● Work task: For this exercise, reproduce the entries below exactly, but only from the line containing "Mo vacancy holding" through the line containing "The input as", both included.

--------------------------------
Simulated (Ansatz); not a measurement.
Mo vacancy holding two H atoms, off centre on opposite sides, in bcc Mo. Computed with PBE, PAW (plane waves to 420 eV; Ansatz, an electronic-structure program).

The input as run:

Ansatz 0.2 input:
--------------------------------

● Exercise answer:
Mo vacancy holding two H atoms, off centre on opposite sides, in bcc Mo. Computed with PBE, PAW (plane waves to 420 eV; Ansatz, an electronic-structure program).

The input as run:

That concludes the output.